▶ [Dataset]
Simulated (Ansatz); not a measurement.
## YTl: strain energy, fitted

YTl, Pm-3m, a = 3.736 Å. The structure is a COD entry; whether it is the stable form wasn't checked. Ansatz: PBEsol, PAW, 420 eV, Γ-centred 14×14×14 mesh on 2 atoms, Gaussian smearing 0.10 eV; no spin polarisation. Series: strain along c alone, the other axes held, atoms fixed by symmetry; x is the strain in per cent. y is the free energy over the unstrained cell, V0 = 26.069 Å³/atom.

▶ [Work item]
From the first line to the last, write out the listing exactly.

▶ [Expected answer]
Simulated (Ansatz); not a measurement.
## YTl: strain energy, fitted

YTl, Pm-3m, a = 3.736 Å. The structure is a COD entry; whether it is the stable form wasn't checked. Ansatz: PBEsol, PAW, 420 eV, Γ-centred 14×14×14 mesh on 2 atoms, Gaussian smearing 0.10 eV; no spin polarisation. Series: strain along c alone, the other axes held, atoms fixed by symmetry; x is the strain in per cent. y is the free energy over the unstrained cell, V0 = 26.069 Å³/atom.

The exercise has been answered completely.